DATA EXTRACTS
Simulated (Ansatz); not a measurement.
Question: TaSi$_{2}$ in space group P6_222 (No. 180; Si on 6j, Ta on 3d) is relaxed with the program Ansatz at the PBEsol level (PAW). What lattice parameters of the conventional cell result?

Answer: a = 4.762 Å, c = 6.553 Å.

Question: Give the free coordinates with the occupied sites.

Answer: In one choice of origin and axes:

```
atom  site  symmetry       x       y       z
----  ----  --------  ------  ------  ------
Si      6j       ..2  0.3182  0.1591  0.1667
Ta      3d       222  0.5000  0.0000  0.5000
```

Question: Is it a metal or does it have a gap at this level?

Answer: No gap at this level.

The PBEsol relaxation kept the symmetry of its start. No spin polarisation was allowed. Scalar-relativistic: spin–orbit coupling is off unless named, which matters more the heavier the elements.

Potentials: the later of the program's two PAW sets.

BRIEF
Using the entries above, output exactly the lines between the line holding "Question: Is it" and the line holding "Answer: No gap at this level.", end lines included, and nothing more.

EXERCISE OUTPUT
Question: Is it a metal or does it have a gap at this level?

Answer: No gap at this level.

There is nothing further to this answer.